···

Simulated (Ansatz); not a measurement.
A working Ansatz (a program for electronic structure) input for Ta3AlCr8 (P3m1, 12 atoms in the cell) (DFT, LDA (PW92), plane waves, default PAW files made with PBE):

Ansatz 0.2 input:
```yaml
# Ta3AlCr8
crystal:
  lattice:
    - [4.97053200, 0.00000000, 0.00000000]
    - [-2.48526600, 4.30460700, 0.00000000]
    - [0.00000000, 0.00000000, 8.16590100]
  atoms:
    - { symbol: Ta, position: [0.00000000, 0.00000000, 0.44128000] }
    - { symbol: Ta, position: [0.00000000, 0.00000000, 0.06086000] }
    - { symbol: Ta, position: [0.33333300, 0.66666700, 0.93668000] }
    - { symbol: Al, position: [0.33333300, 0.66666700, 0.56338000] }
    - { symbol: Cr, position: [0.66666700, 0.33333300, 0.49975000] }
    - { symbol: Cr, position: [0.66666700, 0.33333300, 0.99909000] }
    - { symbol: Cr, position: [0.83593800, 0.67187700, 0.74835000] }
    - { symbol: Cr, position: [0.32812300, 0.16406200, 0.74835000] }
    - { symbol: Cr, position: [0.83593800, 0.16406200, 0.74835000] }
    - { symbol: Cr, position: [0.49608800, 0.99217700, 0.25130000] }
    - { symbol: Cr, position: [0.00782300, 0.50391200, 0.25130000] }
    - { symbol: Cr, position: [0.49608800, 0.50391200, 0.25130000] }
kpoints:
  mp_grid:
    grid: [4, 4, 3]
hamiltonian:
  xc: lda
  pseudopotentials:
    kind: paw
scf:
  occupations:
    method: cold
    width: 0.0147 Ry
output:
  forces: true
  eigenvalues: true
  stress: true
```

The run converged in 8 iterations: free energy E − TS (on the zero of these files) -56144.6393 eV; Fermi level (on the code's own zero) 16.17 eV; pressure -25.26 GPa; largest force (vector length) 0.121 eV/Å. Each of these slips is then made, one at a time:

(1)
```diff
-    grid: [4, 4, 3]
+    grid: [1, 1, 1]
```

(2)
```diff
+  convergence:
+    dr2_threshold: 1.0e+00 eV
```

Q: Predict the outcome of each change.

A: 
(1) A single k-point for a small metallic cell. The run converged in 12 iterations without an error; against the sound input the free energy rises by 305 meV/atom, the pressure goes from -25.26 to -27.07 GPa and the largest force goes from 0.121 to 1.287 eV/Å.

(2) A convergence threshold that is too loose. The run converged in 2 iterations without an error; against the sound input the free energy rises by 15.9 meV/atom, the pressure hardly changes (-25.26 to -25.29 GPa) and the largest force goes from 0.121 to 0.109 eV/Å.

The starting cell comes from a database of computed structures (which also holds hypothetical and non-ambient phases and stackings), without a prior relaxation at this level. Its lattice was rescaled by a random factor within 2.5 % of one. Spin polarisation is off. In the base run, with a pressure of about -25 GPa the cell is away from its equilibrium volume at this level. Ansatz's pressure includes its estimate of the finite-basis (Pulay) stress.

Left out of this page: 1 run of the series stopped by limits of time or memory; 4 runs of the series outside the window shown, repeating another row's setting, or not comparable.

···

# Task item:
Starting at the top of the listing above, repeat every line exactly until the line that contains "(1) A single" has been repeated too.

# Written response:
Simulated (Ansatz); not a measurement.
A working Ansatz (a program for electronic structure) input for Ta3AlCr8 (P3m1, 12 atoms in the cell) (DFT, LDA (PW92), plane waves, default PAW files made with PBE):

Ansatz 0.2 input:
```yaml
# Ta3AlCr8
crystal:
  lattice:
    - [4.97053200, 0.00000000, 0.00000000]
    - [-2.48526600, 4.30460700, 0.00000000]
    - [0.00000000, 0.00000000, 8.16590100]
  atoms:
    - { symbol: Ta, position: [0.00000000, 0.00000000, 0.44128000] }
    - { symbol: Ta, position: [0.00000000, 0.00000000, 0.06086000] }
    - { symbol: Ta, position: [0.33333300, 0.66666700, 0.93668000] }
    - { symbol: Al, position: [0.33333300, 0.66666700, 0.56338000] }
    - { symbol: Cr, position: [0.66666700, 0.33333300, 0.49975000] }
    - { symbol: Cr, position: [0.66666700, 0.33333300, 0.99909000] }
    - { symbol: Cr, position: [0.83593800, 0.67187700, 0.74835000] }
    - { symbol: Cr, position: [0.32812300, 0.16406200, 0.74835000] }
    - { symbol: Cr, position: [0.83593800, 0.16406200, 0.74835000] }
    - { symbol: Cr, position: [0.49608800, 0.99217700, 0.25130000] }
    - { symbol: Cr, position: [0.00782300, 0.50391200, 0.25130000] }
    - { symbol: Cr, position: [0.49608800, 0.50391200, 0.25130000] }
kpoints:
  mp_grid:
    grid: [4, 4, 3]
hamiltonian:
  xc: lda
  pseudopotentials:
    kind: paw
scf:
  occupations:
    method: cold
    width: 0.0147 Ry
output:
  forces: true
  eigenvalues: true
  stress: true
```

The run converged in 8 iterations: free energy E − TS (on the zero of these files) -56144.6393 eV; Fermi level (on the code's own zero) 16.17 eV; pressure -25.26 GPa; largest force (vector length) 0.121 eV/Å. Each of these slips is then made, one at a time:

(1)
```diff
-    grid: [4, 4, 3]
+    grid: [1, 1, 1]
```

(2)
```diff
+  convergence:
+    dr2_threshold: 1.0e+00 eV
```

Q: Predict the outcome of each change.

A: 
(1) A single k-point for a small metallic cell. The run converged in 12 iterations without an error; against the sound input the free energy rises by 305 meV/atom, the pressure goes from -25.26 to -27.07 GPa and the largest force goes from 0.121 to 1.287 eV/Å.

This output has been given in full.